═══ EXCERPTED RECORDS ═══

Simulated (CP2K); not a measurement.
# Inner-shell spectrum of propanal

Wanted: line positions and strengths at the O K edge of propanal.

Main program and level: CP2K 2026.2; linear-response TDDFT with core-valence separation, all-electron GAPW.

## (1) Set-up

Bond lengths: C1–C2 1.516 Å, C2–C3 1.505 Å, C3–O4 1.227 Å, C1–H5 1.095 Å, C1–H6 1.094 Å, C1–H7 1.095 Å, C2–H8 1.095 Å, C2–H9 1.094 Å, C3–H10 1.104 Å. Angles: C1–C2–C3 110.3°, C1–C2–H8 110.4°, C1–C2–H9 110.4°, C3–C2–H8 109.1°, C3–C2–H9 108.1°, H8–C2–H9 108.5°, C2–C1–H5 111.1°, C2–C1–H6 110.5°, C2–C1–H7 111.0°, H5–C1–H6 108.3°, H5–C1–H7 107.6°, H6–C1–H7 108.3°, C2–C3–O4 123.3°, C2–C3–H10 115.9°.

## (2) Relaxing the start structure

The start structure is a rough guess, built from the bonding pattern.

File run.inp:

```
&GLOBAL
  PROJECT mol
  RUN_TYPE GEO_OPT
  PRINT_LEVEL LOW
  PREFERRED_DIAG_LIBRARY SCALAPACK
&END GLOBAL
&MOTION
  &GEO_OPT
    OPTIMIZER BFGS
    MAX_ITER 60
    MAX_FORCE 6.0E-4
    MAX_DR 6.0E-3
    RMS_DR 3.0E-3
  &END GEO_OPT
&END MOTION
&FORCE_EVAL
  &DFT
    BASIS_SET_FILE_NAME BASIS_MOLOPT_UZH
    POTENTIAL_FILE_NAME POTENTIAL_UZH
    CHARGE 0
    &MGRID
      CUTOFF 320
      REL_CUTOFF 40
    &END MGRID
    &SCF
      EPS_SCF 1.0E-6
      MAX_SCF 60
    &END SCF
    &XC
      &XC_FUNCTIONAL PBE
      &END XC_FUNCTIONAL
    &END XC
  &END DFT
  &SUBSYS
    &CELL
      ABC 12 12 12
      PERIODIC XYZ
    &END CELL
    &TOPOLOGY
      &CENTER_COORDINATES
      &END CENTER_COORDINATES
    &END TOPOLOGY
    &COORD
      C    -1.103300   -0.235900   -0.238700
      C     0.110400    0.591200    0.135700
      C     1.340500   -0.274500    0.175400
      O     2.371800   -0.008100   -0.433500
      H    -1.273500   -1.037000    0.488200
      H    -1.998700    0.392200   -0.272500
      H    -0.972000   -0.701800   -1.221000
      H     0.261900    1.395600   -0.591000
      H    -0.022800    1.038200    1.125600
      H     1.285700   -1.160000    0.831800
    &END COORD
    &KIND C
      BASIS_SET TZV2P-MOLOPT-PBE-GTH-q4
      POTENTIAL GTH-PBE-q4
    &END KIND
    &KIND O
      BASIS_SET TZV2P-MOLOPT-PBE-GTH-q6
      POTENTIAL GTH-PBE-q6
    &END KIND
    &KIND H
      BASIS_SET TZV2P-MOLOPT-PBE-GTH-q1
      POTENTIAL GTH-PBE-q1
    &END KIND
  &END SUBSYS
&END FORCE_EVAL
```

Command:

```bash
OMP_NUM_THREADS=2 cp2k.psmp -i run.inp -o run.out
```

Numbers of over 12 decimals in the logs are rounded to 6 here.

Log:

═══

WORK TASK
The first line of the entries above marks where to begin; repeat each line exactly through the one that contains "## (1) Set-up", and include that line.

EXERCISE RESULT
Simulated (CP2K); not a measurement.
# Inner-shell spectrum of propanal

Wanted: line positions and strengths at the O K edge of propanal.

Main program and level: CP2K 2026.2; linear-response TDDFT with core-valence separation, all-electron GAPW.

## (1) Set-up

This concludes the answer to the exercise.